• Stored data
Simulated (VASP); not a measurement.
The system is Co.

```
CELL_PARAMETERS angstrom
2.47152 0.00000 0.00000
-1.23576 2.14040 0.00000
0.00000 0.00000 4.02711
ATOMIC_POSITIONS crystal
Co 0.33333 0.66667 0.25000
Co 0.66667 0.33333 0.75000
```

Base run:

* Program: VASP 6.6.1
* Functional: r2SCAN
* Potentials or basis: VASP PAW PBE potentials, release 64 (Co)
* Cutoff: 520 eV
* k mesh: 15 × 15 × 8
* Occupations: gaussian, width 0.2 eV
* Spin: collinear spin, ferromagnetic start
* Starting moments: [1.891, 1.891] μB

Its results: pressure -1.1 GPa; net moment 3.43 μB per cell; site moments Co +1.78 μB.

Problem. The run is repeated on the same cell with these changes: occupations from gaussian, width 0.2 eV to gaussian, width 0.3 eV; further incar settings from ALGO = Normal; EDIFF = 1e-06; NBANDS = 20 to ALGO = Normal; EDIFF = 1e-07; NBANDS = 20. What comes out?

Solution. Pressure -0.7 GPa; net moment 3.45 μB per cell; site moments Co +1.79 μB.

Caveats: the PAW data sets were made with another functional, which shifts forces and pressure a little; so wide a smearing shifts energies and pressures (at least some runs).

• Assigned task
Retype the records above exactly, from their first line through the line that contains "Its results: pressure", and stop there.

• Exercise output
Simulated (VASP); not a measurement.
The system is Co.

```
CELL_PARAMETERS angstrom
2.47152 0.00000 0.00000
-1.23576 2.14040 0.00000
0.00000 0.00000 4.02711
ATOMIC_POSITIONS crystal
Co 0.33333 0.66667 0.25000
Co 0.66667 0.33333 0.75000
```

Base run:

* Program: VASP 6.6.1
* Functional: r2SCAN
* Potentials or basis: VASP PAW PBE potentials, release 64 (Co)
* Cutoff: 520 eV
* k mesh: 15 × 15 × 8
* Occupations: gaussian, width 0.2 eV
* Spin: collinear spin, ferromagnetic start
* Starting moments: [1.891, 1.891] μB

Its results: pressure -1.1 GPa; net moment 3.43 μB per cell; site moments Co +1.78 μB.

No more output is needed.